Activity
Everything from the first line below through the line with "Cell and atoms are relaxed at each pressure." is to be transcribed exactly, and nothing past it.

───

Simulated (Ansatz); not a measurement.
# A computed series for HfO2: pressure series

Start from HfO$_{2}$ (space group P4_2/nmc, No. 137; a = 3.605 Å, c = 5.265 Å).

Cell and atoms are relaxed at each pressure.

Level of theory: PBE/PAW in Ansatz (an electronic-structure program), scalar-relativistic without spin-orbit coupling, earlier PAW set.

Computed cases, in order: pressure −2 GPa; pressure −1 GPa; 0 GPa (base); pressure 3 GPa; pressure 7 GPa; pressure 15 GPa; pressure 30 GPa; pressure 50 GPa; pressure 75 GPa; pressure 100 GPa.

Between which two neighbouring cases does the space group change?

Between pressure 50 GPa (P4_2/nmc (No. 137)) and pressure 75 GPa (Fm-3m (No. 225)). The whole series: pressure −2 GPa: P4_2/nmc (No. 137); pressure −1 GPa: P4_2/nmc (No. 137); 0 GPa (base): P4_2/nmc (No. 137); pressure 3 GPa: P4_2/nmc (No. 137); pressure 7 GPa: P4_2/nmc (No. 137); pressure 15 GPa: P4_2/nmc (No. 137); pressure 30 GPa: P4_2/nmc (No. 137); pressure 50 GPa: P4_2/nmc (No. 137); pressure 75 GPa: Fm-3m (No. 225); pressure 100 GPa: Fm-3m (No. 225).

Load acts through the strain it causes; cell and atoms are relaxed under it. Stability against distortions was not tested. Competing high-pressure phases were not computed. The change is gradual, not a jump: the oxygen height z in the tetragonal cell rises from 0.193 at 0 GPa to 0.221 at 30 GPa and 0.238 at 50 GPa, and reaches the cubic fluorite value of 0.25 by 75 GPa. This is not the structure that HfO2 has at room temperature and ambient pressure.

───

Written response
Simulated (Ansatz); not a measurement.
# A computed series for HfO2: pressure series

Start from HfO$_{2}$ (space group P4_2/nmc, No. 137; a = 3.605 Å, c = 5.265 Å).

Cell and atoms are relaxed at each pressure.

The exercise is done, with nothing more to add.